*** Data under study
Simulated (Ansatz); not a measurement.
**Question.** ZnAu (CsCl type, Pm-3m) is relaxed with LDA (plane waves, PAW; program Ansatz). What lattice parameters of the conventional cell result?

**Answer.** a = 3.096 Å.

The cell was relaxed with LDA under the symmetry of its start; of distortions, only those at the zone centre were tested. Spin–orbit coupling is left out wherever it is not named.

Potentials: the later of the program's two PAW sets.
******

## Assignment:
Write out the lines of the entries, word for word, from the first through the one containing "The cell was", and stop at that line.

## Response box:
Simulated (Ansatz); not a measurement.
**Question.** ZnAu (CsCl type, Pm-3m) is relaxed with LDA (plane waves, PAW; program Ansatz). What lattice parameters of the conventional cell result?

**Answer.** a = 3.096 Å.

The cell was relaxed with LDA under the symmetry of its start; of distortions, only those at the zone centre were tested. Spin–orbit coupling is left out wherever it is not named.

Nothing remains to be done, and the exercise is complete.